- Opening Delimiter -

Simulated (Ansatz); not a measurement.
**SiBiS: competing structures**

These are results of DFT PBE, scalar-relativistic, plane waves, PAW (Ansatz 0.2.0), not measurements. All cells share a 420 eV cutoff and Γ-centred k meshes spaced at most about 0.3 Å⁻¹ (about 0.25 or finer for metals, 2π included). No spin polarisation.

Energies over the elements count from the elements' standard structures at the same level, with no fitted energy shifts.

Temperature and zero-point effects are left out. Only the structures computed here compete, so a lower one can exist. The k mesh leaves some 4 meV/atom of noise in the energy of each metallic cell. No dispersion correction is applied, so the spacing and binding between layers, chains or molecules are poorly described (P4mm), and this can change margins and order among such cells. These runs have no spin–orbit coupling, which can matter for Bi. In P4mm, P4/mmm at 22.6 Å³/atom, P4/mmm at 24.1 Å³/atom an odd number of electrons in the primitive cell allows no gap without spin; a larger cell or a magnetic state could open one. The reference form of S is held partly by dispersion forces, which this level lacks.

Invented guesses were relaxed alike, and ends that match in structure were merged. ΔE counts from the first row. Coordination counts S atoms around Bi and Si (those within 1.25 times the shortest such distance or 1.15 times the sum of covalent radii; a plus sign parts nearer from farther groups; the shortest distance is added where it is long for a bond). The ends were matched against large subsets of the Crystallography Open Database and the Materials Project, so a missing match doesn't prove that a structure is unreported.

- Closing Delimiter -

(Required action)
Your task is to copy all of the entries exactly.

(Response box)
Simulated (Ansatz); not a measurement.
**SiBiS: competing structures**

These are results of DFT PBE, scalar-relativistic, plane waves, PAW (Ansatz 0.2.0), not measurements. All cells share a 420 eV cutoff and Γ-centred k meshes spaced at most about 0.3 Å⁻¹ (about 0.25 or finer for metals, 2π included). No spin polarisation.

Energies over the elements count from the elements' standard structures at the same level, with no fitted energy shifts.

Temperature and zero-point effects are left out. Only the structures computed here compete, so a lower one can exist. The k mesh leaves some 4 meV/atom of noise in the energy of each metallic cell. No dispersion correction is applied, so the spacing and binding between layers, chains or molecules are poorly described (P4mm), and this can change margins and order among such cells. These runs have no spin–orbit coupling, which can matter for Bi. In P4mm, P4/mmm at 22.6 Å³/atom, P4/mmm at 24.1 Å³/atom an odd number of electrons in the primitive cell allows no gap without spin; a larger cell or a magnetic state could open one. The reference form of S is held partly by dispersion forces, which this level lacks.

Invented guesses were relaxed alike, and ends that match in structure were merged. ΔE counts from the first row. Coordination counts S atoms around Bi and Si (those within 1.25 times the shortest such distance or 1.15 times the sum of covalent radii; a plus sign parts nearer from farther groups; the shortest distance is added where it is long for a bond). The ends were matched against large subsets of the Crystallography Open Database and the Materials Project, so a missing match doesn't prove that a structure is unreported.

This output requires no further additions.